EXTRACTED INFORMATION ::
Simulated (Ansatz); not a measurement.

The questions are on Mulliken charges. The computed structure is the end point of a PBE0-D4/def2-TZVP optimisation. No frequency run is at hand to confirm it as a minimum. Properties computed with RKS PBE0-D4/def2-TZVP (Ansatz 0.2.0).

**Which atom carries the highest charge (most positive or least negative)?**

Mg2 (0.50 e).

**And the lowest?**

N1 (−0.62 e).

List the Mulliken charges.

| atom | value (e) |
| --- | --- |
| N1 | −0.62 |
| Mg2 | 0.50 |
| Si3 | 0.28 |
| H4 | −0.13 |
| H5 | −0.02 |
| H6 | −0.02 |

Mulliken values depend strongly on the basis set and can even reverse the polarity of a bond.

ACTIVITY ::
From the first line to the last, retype the data exactly.

WRITTEN RESPONSE ::
Simulated (Ansatz); not a measurement.

The questions are on Mulliken charges. The computed structure is the end point of a PBE0-D4/def2-TZVP optimisation. No frequency run is at hand to confirm it as a minimum. Properties computed with RKS PBE0-D4/def2-TZVP (Ansatz 0.2.0).

**Which atom carries the highest charge (most positive or least negative)?**

Mg2 (0.50 e).

**And the lowest?**

N1 (−0.62 e).

List the Mulliken charges.

| atom | value (e) |
| --- | --- |
| N1 | −0.62 |
| Mg2 | 0.50 |
| Si3 | 0.28 |
| H4 | −0.13 |
| H5 | −0.02 |
| H6 | −0.02 |

Mulliken values depend strongly on the basis set and can even reverse the polarity of a bond.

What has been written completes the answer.